● ● ● ● ●
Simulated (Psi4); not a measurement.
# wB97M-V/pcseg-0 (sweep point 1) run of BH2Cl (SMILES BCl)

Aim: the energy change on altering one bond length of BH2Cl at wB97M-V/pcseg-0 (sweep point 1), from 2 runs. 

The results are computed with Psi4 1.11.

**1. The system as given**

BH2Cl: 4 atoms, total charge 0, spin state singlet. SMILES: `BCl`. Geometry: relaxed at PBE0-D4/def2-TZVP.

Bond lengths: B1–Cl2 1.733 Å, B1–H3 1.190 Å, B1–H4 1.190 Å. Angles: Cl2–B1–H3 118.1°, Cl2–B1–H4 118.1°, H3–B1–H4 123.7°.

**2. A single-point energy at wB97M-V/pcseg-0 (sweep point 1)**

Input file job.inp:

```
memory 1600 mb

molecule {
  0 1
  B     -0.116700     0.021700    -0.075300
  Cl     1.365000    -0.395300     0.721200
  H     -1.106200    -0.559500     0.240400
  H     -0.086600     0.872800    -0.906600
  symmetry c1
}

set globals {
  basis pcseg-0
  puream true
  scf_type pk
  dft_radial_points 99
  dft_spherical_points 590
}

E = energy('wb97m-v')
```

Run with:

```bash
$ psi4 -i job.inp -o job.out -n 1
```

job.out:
● ● ● ● ●

» Action item:
Create a word-for-word copy of the whole listing.

» Answer box:
Simulated (Psi4); not a measurement.
# wB97M-V/pcseg-0 (sweep point 1) run of BH2Cl (SMILES BCl)

Aim: the energy change on altering one bond length of BH2Cl at wB97M-V/pcseg-0 (sweep point 1), from 2 runs. 

The results are computed with Psi4 1.11.

**1. The system as given**

BH2Cl: 4 atoms, total charge 0, spin state singlet. SMILES: `BCl`. Geometry: relaxed at PBE0-D4/def2-TZVP.

Bond lengths: B1–Cl2 1.733 Å, B1–H3 1.190 Å, B1–H4 1.190 Å. Angles: Cl2–B1–H3 118.1°, Cl2–B1–H4 118.1°, H3–B1–H4 123.7°.

**2. A single-point energy at wB97M-V/pcseg-0 (sweep point 1)**

Input file job.inp:

```
memory 1600 mb

molecule {
  0 1
  B     -0.116700     0.021700    -0.075300
  Cl     1.365000    -0.395300     0.721200
  H     -1.106200    -0.559500     0.240400
  H     -0.086600     0.872800    -0.906600
  symmetry c1
}

set globals {
  basis pcseg-0
  puream true
  scf_type pk
  dft_radial_points 99
  dft_spherical_points 590
}

E = energy('wb97m-v')
```

Run with:

```bash
$ psi4 -i job.inp -o job.out -n 1
```

job.out:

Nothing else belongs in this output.